* [REQUIREMENT]: The answer is the full set of records below, transcribed exactly.

* [EXTRACTED INFORMATION]:
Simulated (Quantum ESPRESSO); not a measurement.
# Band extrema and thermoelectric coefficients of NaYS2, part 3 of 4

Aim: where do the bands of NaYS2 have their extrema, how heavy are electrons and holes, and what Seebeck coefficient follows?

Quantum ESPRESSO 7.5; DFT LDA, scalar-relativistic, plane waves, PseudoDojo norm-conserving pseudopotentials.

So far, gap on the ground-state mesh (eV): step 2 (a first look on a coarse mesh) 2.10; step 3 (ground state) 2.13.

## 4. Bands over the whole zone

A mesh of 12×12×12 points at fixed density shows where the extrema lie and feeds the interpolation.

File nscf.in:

* [YOUR RESPONSE]:
Simulated (Quantum ESPRESSO); not a measurement.
# Band extrema and thermoelectric coefficients of NaYS2, part 3 of 4

Aim: where do the bands of NaYS2 have their extrema, how heavy are electrons and holes, and what Seebeck coefficient follows?

Quantum ESPRESSO 7.5; DFT LDA, scalar-relativistic, plane waves, PseudoDojo norm-conserving pseudopotentials.

So far, gap on the ground-state mesh (eV): step 2 (a first look on a coarse mesh) 2.10; step 3 (ground state) 2.13.

## 4. Bands over the whole zone

A mesh of 12×12×12 points at fixed density shows where the extrema lie and feeds the interpolation.

File nscf.in:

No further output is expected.